▸ **Data supplied**:
• • • •

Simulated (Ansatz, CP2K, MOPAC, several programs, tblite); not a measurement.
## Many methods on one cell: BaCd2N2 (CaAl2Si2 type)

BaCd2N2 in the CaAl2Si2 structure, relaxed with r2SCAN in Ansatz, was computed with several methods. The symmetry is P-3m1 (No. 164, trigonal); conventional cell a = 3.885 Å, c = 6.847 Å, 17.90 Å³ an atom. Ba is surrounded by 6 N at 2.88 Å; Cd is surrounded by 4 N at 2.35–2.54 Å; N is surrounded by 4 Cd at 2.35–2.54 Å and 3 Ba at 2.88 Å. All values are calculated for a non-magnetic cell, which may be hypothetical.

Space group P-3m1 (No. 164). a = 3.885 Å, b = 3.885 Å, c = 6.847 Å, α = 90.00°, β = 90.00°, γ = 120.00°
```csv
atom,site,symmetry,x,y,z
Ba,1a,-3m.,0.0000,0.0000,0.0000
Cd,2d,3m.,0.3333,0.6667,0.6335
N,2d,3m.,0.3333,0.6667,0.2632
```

• • • •

For every line in the material, write out an exact copy.

Simulated (Ansatz, CP2K, MOPAC, several programs, tblite); not a measurement.
## Many methods on one cell: BaCd2N2 (CaAl2Si2 type)

BaCd2N2 in the CaAl2Si2 structure, relaxed with r2SCAN in Ansatz, was computed with several methods. The symmetry is P-3m1 (No. 164, trigonal); conventional cell a = 3.885 Å, c = 6.847 Å, 17.90 Å³ an atom. Ba is surrounded by 6 N at 2.88 Å; Cd is surrounded by 4 N at 2.35–2.54 Å; N is surrounded by 4 Cd at 2.35–2.54 Å and 3 Ba at 2.88 Å. All values are calculated for a non-magnetic cell, which may be hypothetical.

Space group P-3m1 (No. 164). a = 3.885 Å, b = 3.885 Å, c = 6.847 Å, α = 90.00°, β = 90.00°, γ = 120.00°
```csv
atom,site,symmetry,x,y,z
Ba,1a,-3m.,0.0000,0.0000,0.0000
Cd,2d,3m.,0.3333,0.6667,0.6335
N,2d,3m.,0.3333,0.6667,0.2632
```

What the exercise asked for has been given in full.